AVAILABLE DATA:
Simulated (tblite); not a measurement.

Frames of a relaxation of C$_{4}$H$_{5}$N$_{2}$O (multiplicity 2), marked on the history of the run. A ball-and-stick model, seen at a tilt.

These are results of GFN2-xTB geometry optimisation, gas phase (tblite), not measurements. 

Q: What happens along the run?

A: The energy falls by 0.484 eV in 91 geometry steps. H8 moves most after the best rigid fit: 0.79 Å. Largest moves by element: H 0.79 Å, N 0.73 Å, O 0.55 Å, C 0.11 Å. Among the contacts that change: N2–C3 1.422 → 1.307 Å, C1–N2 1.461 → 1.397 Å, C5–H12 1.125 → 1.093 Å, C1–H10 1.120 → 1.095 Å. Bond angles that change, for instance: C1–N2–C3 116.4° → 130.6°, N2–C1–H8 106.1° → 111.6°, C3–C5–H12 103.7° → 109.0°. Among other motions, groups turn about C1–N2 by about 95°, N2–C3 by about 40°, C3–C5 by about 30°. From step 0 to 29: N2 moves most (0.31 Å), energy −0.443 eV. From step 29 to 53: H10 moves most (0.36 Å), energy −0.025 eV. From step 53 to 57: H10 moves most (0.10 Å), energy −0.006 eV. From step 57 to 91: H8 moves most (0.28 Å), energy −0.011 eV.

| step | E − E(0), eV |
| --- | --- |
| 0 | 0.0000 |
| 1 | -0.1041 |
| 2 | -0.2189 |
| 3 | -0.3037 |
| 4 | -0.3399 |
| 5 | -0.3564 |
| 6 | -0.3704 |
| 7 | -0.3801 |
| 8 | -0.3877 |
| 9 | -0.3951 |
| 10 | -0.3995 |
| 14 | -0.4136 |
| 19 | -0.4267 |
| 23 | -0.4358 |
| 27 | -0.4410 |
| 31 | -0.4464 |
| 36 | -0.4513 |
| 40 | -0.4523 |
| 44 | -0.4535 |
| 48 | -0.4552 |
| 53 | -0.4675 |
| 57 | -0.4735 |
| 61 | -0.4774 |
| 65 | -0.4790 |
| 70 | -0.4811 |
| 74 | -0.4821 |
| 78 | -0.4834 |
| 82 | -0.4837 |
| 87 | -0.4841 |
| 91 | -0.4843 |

WORK REQUEST:
Return, with no change at all, every line in the entries above from the line containing "57 | -0.4735 |" through the line containing "87 | -0.4841 |".

ANSWER SPACE:
| 57 | -0.4735 |
| 61 | -0.4774 |
| 65 | -0.4790 |
| 70 | -0.4811 |
| 74 | -0.4821 |
| 78 | -0.4834 |
| 82 | -0.4837 |
| 87 | -0.4841 |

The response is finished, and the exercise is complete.